WORK INSTRUCTION: The records shown below are to be repeated exactly and completely.

★ ★ ★ ★ ★

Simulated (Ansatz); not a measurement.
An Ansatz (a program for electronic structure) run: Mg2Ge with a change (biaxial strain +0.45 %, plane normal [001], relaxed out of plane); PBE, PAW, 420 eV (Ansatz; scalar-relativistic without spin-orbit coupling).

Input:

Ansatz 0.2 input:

★ ★ ★ ★ ★

TASK SOLUTION:
Simulated (Ansatz); not a measurement.
An Ansatz (a program for electronic structure) run: Mg2Ge with a change (biaxial strain +0.45 %, plane normal [001], relaxed out of plane); PBE, PAW, 420 eV (Ansatz; scalar-relativistic without spin-orbit coupling).

Input:

Ansatz 0.2 input:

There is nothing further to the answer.